**RECORDS PROVIDED**
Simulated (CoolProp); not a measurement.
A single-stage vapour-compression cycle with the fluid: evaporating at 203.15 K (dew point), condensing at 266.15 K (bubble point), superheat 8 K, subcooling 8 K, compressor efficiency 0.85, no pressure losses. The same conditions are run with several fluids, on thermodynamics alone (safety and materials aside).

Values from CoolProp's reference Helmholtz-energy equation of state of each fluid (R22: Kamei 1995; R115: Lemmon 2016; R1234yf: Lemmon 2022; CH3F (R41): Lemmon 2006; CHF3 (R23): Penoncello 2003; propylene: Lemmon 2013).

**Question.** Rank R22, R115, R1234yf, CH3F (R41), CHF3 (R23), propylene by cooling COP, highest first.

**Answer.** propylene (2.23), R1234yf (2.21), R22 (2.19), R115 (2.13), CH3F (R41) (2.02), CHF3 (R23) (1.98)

**REQUIRED ACTION**
The answer must be a word-for-word transcription of every record above.

**TASK ANSWER**
Simulated (CoolProp); not a measurement.
A single-stage vapour-compression cycle with the fluid: evaporating at 203.15 K (dew point), condensing at 266.15 K (bubble point), superheat 8 K, subcooling 8 K, compressor efficiency 0.85, no pressure losses. The same conditions are run with several fluids, on thermodynamics alone (safety and materials aside).

Values from CoolProp's reference Helmholtz-energy equation of state of each fluid (R22: Kamei 1995; R115: Lemmon 2016; R1234yf: Lemmon 2022; CH3F (R41): Lemmon 2006; CHF3 (R23): Penoncello 2003; propylene: Lemmon 2013).

**Question.** Rank R22, R115, R1234yf, CH3F (R41), CHF3 (R23), propylene by cooling COP, highest first.

**Answer.** propylene (2.23), R1234yf (2.21), R22 (2.19), R115 (2.13), CH3F (R41) (2.02), CHF3 (R23) (1.98)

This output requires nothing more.